Work task
Copy the lines below verbatim. Begin with the first and end with the line containing "Solution. a = 3.695 Å.".

Listed entries
Start of Block

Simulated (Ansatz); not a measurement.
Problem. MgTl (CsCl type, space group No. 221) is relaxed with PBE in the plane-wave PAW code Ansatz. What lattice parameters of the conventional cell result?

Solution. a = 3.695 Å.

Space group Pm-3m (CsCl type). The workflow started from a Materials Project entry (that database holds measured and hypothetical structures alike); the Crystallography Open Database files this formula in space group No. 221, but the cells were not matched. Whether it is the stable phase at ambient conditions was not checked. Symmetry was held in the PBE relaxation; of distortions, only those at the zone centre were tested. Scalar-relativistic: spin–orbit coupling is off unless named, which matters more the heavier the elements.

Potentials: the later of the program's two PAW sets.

End of Block

Reply
Simulated (Ansatz); not a measurement.
Problem. MgTl (CsCl type, space group No. 221) is relaxed with PBE in the plane-wave PAW code Ansatz. What lattice parameters of the conventional cell result?

Solution. a = 3.695 Å.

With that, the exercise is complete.